**Work task**
Return all the data, word for word.

════════════════

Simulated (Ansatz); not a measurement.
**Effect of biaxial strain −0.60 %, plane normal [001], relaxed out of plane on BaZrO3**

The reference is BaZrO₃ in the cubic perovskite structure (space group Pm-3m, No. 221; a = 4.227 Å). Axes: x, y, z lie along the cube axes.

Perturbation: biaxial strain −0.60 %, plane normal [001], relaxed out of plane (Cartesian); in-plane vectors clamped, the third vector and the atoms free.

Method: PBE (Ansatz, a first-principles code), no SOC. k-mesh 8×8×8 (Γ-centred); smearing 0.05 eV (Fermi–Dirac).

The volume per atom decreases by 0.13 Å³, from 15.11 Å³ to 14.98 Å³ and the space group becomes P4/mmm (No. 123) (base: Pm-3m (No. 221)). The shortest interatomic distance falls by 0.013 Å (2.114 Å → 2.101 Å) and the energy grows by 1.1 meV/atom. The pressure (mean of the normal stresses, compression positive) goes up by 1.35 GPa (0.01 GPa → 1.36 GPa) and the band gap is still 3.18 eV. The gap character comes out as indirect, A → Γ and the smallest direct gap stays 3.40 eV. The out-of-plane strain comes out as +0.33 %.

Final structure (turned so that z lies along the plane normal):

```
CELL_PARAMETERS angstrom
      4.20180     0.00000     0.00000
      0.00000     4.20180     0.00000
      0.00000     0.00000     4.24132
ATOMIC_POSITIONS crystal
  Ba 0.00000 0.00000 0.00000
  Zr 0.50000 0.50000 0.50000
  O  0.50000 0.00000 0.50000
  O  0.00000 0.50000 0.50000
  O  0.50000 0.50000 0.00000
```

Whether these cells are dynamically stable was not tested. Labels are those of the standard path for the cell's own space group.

════════════════

**Your response**
Simulated (Ansatz); not a measurement.
**Effect of biaxial strain −0.60 %, plane normal [001], relaxed out of plane on BaZrO3**

The reference is BaZrO₃ in the cubic perovskite structure (space group Pm-3m, No. 221; a = 4.227 Å). Axes: x, y, z lie along the cube axes.

Perturbation: biaxial strain −0.60 %, plane normal [001], relaxed out of plane (Cartesian); in-plane vectors clamped, the third vector and the atoms free.

Method: PBE (Ansatz, a first-principles code), no SOC. k-mesh 8×8×8 (Γ-centred); smearing 0.05 eV (Fermi–Dirac).

The volume per atom decreases by 0.13 Å³, from 15.11 Å³ to 14.98 Å³ and the space group becomes P4/mmm (No. 123) (base: Pm-3m (No. 221)). The shortest interatomic distance falls by 0.013 Å (2.114 Å → 2.101 Å) and the energy grows by 1.1 meV/atom. The pressure (mean of the normal stresses, compression positive) goes up by 1.35 GPa (0.01 GPa → 1.36 GPa) and the band gap is still 3.18 eV. The gap character comes out as indirect, A → Γ and the smallest direct gap stays 3.40 eV. The out-of-plane strain comes out as +0.33 %.

Final structure (turned so that z lies along the plane normal):

```
CELL_PARAMETERS angstrom
      4.20180     0.00000     0.00000
      0.00000     4.20180     0.00000
      0.00000     0.00000     4.24132
ATOMIC_POSITIONS crystal
  Ba 0.00000 0.00000 0.00000
  Zr 0.50000 0.50000 0.50000
  O  0.50000 0.00000 0.50000
  O  0.00000 0.50000 0.50000
  O  0.50000 0.50000 0.00000
```

Whether these cells are dynamically stable was not tested. Labels are those of the standard path for the cell's own space group.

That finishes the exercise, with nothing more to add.